========================================

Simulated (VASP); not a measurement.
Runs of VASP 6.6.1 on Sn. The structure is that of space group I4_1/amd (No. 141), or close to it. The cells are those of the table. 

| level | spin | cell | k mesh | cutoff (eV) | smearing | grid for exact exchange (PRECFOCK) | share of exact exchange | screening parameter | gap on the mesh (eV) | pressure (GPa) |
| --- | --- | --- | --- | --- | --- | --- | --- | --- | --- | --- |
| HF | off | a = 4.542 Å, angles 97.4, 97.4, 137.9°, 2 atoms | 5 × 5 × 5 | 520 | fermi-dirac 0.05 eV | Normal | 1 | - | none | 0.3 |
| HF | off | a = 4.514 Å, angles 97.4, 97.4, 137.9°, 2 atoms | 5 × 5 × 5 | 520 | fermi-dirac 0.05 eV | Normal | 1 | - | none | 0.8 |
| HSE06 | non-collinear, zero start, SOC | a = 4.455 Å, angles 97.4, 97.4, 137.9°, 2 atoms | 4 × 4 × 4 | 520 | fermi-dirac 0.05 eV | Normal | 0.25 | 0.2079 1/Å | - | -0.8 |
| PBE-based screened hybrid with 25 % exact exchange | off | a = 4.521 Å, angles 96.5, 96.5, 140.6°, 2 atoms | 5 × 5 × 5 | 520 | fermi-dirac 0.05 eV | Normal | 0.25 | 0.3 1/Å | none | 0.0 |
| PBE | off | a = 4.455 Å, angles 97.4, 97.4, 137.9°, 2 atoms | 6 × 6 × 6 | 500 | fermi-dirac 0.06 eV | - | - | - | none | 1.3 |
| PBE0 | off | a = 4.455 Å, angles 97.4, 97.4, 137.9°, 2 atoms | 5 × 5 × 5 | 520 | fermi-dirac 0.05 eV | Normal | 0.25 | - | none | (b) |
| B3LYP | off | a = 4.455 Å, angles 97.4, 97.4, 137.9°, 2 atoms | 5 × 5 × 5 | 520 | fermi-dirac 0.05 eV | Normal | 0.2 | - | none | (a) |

========================================

- **Brief**
Begin with the first line of the records and reproduce each line as is, ending with the line that holds "none | 0.8 |".

- **Result**
Simulated (VASP); not a measurement.
Runs of VASP 6.6.1 on Sn. The structure is that of space group I4_1/amd (No. 141), or close to it. The cells are those of the table. 

| level | spin | cell | k mesh | cutoff (eV) | smearing | grid for exact exchange (PRECFOCK) | share of exact exchange | screening parameter | gap on the mesh (eV) | pressure (GPa) |
| --- | --- | --- | --- | --- | --- | --- | --- | --- | --- | --- |
| HF | off | a = 4.542 Å, angles 97.4, 97.4, 137.9°, 2 atoms | 5 × 5 × 5 | 520 | fermi-dirac 0.05 eV | Normal | 1 | - | none | 0.3 |
| HF | off | a = 4.514 Å, angles 97.4, 97.4, 137.9°, 2 atoms | 5 × 5 × 5 | 520 | fermi-dirac 0.05 eV | Normal | 1 | - | none | 0.8 |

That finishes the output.